*Requirement*
Retype the entries exactly. Include every line.

*Supplied records*
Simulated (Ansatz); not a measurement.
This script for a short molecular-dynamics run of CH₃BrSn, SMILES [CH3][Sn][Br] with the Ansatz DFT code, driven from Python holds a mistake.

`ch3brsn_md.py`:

*Answer space*
Simulated (Ansatz); not a measurement.
This script for a short molecular-dynamics run of CH₃BrSn, SMILES [CH3][Sn][Br] with the Ansatz DFT code, driven from Python holds a mistake.

`ch3brsn_md.py`:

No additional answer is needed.